» WORK ITEM:
Output each entry verbatim.

» DATASET EXTRACT:
========================================
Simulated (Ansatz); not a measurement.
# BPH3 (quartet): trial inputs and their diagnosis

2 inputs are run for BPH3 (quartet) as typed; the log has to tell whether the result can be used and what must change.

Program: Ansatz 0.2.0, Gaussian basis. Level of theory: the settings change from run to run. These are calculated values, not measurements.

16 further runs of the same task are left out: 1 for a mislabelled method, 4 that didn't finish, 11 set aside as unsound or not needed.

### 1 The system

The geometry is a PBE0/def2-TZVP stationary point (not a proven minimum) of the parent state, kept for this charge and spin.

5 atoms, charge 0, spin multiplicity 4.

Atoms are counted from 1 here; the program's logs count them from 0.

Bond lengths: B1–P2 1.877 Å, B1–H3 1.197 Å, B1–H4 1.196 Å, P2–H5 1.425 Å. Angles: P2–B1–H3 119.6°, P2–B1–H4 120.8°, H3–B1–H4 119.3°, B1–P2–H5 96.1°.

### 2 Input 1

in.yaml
========================================

» EXERCISE SOLUTION:
Simulated (Ansatz); not a measurement.
# BPH3 (quartet): trial inputs and their diagnosis

2 inputs are run for BPH3 (quartet) as typed; the log has to tell whether the result can be used and what must change.

Program: Ansatz 0.2.0, Gaussian basis. Level of theory: the settings change from run to run. These are calculated values, not measurements.

16 further runs of the same task are left out: 1 for a mislabelled method, 4 that didn't finish, 11 set aside as unsound or not needed.

### 1 The system

The geometry is a PBE0/def2-TZVP stationary point (not a proven minimum) of the parent state, kept for this charge and spin.

5 atoms, charge 0, spin multiplicity 4.

Atoms are counted from 1 here; the program's logs count them from 0.

Bond lengths: B1–P2 1.877 Å, B1–H3 1.197 Å, B1–H4 1.196 Å, P2–H5 1.425 Å. Angles: P2–B1–H3 119.6°, P2–B1–H4 120.8°, H3–B1–H4 119.3°, B1–P2–H5 96.1°.

### 2 Input 1

in.yaml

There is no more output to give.